**DATA PROVIDED:**
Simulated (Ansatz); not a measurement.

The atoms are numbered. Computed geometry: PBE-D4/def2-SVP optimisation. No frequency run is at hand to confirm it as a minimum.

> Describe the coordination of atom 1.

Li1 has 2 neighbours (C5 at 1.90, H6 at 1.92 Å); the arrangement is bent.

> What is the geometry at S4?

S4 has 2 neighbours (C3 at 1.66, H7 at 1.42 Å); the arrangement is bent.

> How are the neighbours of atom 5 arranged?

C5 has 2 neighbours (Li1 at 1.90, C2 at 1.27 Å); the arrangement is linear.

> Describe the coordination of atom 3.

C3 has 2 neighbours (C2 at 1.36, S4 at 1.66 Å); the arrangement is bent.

**WORK ORDER:**
Could you return, word for word, only the lines running from the first line of the material above to the line that contains "coordination of atom 3.", inclusive?

**REPLY:**
Simulated (Ansatz); not a measurement.

The atoms are numbered. Computed geometry: PBE-D4/def2-SVP optimisation. No frequency run is at hand to confirm it as a minimum.

> Describe the coordination of atom 1.

Li1 has 2 neighbours (C5 at 1.90, H6 at 1.92 Å); the arrangement is bent.

> What is the geometry at S4?

S4 has 2 neighbours (C3 at 1.66, H7 at 1.42 Å); the arrangement is bent.

> How are the neighbours of atom 5 arranged?

C5 has 2 neighbours (Li1 at 1.90, C2 at 1.27 Å); the arrangement is linear.

> Describe the coordination of atom 3.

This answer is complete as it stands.